Dataset:
==========

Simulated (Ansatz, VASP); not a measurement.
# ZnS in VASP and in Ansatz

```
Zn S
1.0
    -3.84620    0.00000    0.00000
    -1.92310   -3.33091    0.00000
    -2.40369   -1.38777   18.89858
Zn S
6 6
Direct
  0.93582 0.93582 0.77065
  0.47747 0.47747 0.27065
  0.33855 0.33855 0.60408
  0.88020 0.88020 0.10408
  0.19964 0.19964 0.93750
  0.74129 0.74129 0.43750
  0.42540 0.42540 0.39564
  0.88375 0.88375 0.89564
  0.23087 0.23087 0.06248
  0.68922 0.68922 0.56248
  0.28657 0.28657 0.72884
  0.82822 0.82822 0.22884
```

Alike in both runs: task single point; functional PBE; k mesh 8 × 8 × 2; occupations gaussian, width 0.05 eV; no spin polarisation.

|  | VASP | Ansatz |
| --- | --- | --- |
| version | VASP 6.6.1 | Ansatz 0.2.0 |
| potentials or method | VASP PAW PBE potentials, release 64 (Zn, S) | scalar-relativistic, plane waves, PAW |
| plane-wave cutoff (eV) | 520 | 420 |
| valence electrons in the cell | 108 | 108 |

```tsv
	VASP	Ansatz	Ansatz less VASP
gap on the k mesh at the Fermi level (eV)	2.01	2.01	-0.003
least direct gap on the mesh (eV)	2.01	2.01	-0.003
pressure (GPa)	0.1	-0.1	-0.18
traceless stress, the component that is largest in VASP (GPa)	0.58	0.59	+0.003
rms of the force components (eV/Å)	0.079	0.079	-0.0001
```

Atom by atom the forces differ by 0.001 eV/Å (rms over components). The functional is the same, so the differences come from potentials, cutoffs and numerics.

==========

Work instruction:
All that is needed is the opening run of the data, given again exactly: please include every line from the first through the line with "520 | 420 |", both ends kept.

Response:
Simulated (Ansatz, VASP); not a measurement.
# ZnS in VASP and in Ansatz

```
Zn S
1.0
    -3.84620    0.00000    0.00000
    -1.92310   -3.33091    0.00000
    -2.40369   -1.38777   18.89858
Zn S
6 6
Direct
  0.93582 0.93582 0.77065
  0.47747 0.47747 0.27065
  0.33855 0.33855 0.60408
  0.88020 0.88020 0.10408
  0.19964 0.19964 0.93750
  0.74129 0.74129 0.43750
  0.42540 0.42540 0.39564
  0.88375 0.88375 0.89564
  0.23087 0.23087 0.06248
  0.68922 0.68922 0.56248
  0.28657 0.28657 0.72884
  0.82822 0.82822 0.22884
```

Alike in both runs: task single point; functional PBE; k mesh 8 × 8 × 2; occupations gaussian, width 0.05 eV; no spin polarisation.

|  | VASP | Ansatz |
| --- | --- | --- |
| version | VASP 6.6.1 | Ansatz 0.2.0 |
| potentials or method | VASP PAW PBE potentials, release 64 (Zn, S) | scalar-relativistic, plane waves, PAW |
| plane-wave cutoff (eV) | 520 | 420 |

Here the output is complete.